WORK ITEM = Retype the records in full, exactly as they stand.

SUPPLIED ENTRIES =
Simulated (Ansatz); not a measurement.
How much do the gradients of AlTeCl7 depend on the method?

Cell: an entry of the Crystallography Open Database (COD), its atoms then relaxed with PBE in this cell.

EXPECTED ANSWER =
Simulated (Ansatz); not a measurement.
How much do the gradients of AlTeCl7 depend on the method?

Cell: an entry of the Crystallography Open Database (COD), its atoms then relaxed with PBE in this cell.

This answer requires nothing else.